Start of Block

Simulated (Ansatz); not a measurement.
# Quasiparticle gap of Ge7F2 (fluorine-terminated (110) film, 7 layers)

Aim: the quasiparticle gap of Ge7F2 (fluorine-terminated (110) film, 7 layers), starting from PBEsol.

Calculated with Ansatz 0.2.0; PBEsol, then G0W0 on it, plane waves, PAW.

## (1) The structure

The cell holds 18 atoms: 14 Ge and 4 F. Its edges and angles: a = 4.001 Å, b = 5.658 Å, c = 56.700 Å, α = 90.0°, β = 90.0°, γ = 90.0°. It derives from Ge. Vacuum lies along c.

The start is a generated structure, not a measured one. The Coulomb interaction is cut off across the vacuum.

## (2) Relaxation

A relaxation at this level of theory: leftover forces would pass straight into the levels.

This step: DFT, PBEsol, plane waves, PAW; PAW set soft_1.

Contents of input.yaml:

End of Block

Exactly as written, return every line of the material.

Written solution:
Simulated (Ansatz); not a measurement.
# Quasiparticle gap of Ge7F2 (fluorine-terminated (110) film, 7 layers)

Aim: the quasiparticle gap of Ge7F2 (fluorine-terminated (110) film, 7 layers), starting from PBEsol.

Calculated with Ansatz 0.2.0; PBEsol, then G0W0 on it, plane waves, PAW.

## (1) The structure

The cell holds 18 atoms: 14 Ge and 4 F. Its edges and angles: a = 4.001 Å, b = 5.658 Å, c = 56.700 Å, α = 90.0°, β = 90.0°, γ = 90.0°. It derives from Ge. Vacuum lies along c.

The start is a generated structure, not a measured one. The Coulomb interaction is cut off across the vacuum.

## (2) Relaxation

A relaxation at this level of theory: leftover forces would pass straight into the levels.

This step: DFT, PBEsol, plane waves, PAW; PAW set soft_1.

Contents of input.yaml:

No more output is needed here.